• **Dataset content**:
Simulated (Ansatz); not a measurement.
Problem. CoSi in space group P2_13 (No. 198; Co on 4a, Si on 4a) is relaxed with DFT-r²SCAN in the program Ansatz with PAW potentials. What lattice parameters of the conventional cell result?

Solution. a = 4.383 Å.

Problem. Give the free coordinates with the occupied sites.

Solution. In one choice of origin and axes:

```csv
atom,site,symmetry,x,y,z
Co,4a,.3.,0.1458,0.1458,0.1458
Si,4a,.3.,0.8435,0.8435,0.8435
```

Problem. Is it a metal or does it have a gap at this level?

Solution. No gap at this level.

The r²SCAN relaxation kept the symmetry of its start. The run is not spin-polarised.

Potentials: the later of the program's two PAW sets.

• **Requirement**: Send back all of the entries exactly, with nothing missing.

• **Task solution**:
Simulated (Ansatz); not a measurement.
Problem. CoSi in space group P2_13 (No. 198; Co on 4a, Si on 4a) is relaxed with DFT-r²SCAN in the program Ansatz with PAW potentials. What lattice parameters of the conventional cell result?

Solution. a = 4.383 Å.

Problem. Give the free coordinates with the occupied sites.

Solution. In one choice of origin and axes:

```csv
atom,site,symmetry,x,y,z
Co,4a,.3.,0.1458,0.1458,0.1458
Si,4a,.3.,0.8435,0.8435,0.8435
```

Problem. Is it a metal or does it have a gap at this level?

Solution. No gap at this level.

The r²SCAN relaxation kept the symmetry of its start. The run is not spin-polarised.

Potentials: the later of the program's two PAW sets.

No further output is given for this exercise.